+++ GIVEN INFORMATION

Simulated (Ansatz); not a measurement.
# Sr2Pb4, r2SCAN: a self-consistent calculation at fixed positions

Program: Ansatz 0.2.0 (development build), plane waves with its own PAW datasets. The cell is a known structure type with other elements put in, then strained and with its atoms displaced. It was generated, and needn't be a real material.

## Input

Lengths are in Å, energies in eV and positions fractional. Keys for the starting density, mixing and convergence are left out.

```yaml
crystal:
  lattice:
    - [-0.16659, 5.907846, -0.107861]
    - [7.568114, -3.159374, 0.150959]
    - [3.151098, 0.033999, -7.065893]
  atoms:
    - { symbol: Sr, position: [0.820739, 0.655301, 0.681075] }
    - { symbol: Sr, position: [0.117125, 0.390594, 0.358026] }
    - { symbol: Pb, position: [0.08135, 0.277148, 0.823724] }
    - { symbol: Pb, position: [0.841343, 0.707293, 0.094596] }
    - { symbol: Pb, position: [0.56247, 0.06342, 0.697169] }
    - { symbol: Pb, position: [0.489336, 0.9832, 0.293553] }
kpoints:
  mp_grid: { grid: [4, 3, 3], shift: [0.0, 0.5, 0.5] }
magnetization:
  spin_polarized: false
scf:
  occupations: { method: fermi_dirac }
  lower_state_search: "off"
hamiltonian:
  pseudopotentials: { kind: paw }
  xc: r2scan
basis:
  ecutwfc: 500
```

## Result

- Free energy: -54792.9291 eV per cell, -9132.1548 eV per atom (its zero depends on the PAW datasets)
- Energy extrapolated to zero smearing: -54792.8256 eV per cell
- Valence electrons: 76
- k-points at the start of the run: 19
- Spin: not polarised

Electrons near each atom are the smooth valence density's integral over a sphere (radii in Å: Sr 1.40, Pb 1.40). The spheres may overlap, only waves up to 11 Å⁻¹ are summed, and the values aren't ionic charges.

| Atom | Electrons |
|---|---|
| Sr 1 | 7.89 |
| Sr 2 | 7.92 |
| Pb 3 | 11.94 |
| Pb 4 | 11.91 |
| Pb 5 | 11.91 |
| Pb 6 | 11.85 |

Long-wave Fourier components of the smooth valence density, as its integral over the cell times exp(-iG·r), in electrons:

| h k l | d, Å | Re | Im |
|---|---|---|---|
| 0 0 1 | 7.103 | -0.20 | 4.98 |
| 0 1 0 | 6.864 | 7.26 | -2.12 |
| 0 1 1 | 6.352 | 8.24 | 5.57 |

++++++

* **WORK ITEM**
Transcribe the opening lines of the listing exactly, please. Stop after the line that contains "# Sr2Pb4, r2SCAN: a".

* **TASK OUTPUT**
Simulated (Ansatz); not a measurement.
# Sr2Pb4, r2SCAN: a self-consistent calculation at fixed positions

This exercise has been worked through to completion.